* _Work task_:
Write out exactly what each line says, starting with the first line below and ending on the one with "A run of VASP".

··· Supplied material
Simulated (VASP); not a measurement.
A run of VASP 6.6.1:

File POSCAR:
······

* _Task solution_:
Simulated (VASP); not a measurement.
A run of VASP 6.6.1:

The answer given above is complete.